## Required action
Reproduce, please, only the lines from the first line below to the line containing "Four energies for an", inclusive.

++++++++++

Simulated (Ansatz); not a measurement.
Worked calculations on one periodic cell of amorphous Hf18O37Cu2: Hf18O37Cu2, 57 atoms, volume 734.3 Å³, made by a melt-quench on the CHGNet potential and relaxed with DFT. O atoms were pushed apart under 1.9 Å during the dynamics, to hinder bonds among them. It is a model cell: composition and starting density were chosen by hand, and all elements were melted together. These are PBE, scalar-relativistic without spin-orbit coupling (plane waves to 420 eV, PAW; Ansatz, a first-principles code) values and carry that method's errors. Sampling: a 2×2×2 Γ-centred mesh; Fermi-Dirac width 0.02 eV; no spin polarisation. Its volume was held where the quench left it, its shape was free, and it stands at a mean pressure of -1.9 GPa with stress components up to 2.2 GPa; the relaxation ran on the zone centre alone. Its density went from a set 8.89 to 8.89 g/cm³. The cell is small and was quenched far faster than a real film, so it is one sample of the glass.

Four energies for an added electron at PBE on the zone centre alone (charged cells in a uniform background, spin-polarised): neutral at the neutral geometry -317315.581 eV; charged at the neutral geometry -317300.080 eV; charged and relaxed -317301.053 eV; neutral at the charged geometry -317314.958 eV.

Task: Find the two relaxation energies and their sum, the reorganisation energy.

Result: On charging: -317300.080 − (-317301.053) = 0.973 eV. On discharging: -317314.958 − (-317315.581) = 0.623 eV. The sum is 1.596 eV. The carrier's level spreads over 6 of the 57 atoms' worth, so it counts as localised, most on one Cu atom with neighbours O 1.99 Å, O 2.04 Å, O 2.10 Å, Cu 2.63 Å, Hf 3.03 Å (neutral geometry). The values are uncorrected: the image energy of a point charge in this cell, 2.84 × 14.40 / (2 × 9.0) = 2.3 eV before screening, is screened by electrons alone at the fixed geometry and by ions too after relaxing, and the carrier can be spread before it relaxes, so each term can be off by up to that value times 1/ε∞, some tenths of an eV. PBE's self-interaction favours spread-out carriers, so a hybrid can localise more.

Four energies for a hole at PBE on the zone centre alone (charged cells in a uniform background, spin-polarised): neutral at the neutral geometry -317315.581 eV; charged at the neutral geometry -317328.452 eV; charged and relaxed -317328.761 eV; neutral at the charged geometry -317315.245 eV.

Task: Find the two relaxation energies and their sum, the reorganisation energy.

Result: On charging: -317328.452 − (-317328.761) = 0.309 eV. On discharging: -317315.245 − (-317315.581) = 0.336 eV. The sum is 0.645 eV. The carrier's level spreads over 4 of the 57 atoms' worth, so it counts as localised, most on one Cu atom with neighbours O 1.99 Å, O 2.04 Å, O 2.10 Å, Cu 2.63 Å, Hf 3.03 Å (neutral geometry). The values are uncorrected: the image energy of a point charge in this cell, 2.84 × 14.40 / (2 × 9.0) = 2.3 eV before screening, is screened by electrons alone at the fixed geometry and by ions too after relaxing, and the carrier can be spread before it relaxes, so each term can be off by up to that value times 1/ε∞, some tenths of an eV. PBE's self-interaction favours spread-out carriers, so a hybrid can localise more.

++++++++++

## Exercise output
Simulated (Ansatz); not a measurement.
Worked calculations on one periodic cell of amorphous Hf18O37Cu2: Hf18O37Cu2, 57 atoms, volume 734.3 Å³, made by a melt-quench on the CHGNet potential and relaxed with DFT. O atoms were pushed apart under 1.9 Å during the dynamics, to hinder bonds among them. It is a model cell: composition and starting density were chosen by hand, and all elements were melted together. These are PBE, scalar-relativistic without spin-orbit coupling (plane waves to 420 eV, PAW; Ansatz, a first-principles code) values and carry that method's errors. Sampling: a 2×2×2 Γ-centred mesh; Fermi-Dirac width 0.02 eV; no spin polarisation. Its volume was held where the quench left it, its shape was free, and it stands at a mean pressure of -1.9 GPa with stress components up to 2.2 GPa; the relaxation ran on the zone centre alone. Its density went from a set 8.89 to 8.89 g/cm³. The cell is small and was quenched far faster than a real film, so it is one sample of the glass.

Four energies for an added electron at PBE on the zone centre alone (charged cells in a uniform background, spin-polarised): neutral at the neutral geometry -317315.581 eV; charged at the neutral geometry -317300.080 eV; charged and relaxed -317301.053 eV; neutral at the charged geometry -317314.958 eV.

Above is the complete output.